- _Action item_: Transcribe exactly the span of lines that begins the records and ends with the line holding "9.18 | 3.4 |", both boundary lines included.

===== Data provided =====

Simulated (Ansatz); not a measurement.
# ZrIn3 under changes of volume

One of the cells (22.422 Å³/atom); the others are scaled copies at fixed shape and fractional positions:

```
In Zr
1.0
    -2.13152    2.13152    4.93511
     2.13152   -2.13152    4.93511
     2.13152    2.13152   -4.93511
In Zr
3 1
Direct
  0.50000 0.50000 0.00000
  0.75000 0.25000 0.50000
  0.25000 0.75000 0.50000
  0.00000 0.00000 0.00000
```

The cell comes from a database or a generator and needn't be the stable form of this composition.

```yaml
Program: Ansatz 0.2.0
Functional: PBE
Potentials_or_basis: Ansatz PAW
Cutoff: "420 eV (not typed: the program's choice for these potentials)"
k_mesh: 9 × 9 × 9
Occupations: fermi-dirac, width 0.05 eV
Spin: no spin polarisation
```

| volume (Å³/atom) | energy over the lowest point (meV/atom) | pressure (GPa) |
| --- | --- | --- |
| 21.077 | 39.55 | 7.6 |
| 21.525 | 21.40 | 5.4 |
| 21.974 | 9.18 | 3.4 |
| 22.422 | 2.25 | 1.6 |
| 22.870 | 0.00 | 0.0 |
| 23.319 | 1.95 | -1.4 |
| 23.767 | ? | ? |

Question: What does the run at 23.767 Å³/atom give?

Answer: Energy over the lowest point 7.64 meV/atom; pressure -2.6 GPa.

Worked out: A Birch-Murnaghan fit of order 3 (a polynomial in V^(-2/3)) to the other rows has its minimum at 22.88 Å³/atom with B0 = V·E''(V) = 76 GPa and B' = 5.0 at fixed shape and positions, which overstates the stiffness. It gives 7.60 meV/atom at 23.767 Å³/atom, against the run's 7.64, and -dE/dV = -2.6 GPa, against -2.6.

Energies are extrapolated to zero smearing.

=====

- _Task output_:
Simulated (Ansatz); not a measurement.
# ZrIn3 under changes of volume

One of the cells (22.422 Å³/atom); the others are scaled copies at fixed shape and fractional positions:

```
In Zr
1.0
    -2.13152    2.13152    4.93511
     2.13152   -2.13152    4.93511
     2.13152    2.13152   -4.93511
In Zr
3 1
Direct
  0.50000 0.50000 0.00000
  0.75000 0.25000 0.50000
  0.25000 0.75000 0.50000
  0.00000 0.00000 0.00000
```

The cell comes from a database or a generator and needn't be the stable form of this composition.

```yaml
Program: Ansatz 0.2.0
Functional: PBE
Potentials_or_basis: Ansatz PAW
Cutoff: "420 eV (not typed: the program's choice for these potentials)"
k_mesh: 9 × 9 × 9
Occupations: fermi-dirac, width 0.05 eV
Spin: no spin polarisation
```

| volume (Å³/atom) | energy over the lowest point (meV/atom) | pressure (GPa) |
| --- | --- | --- |
| 21.077 | 39.55 | 7.6 |
| 21.525 | 21.40 | 5.4 |
| 21.974 | 9.18 | 3.4 |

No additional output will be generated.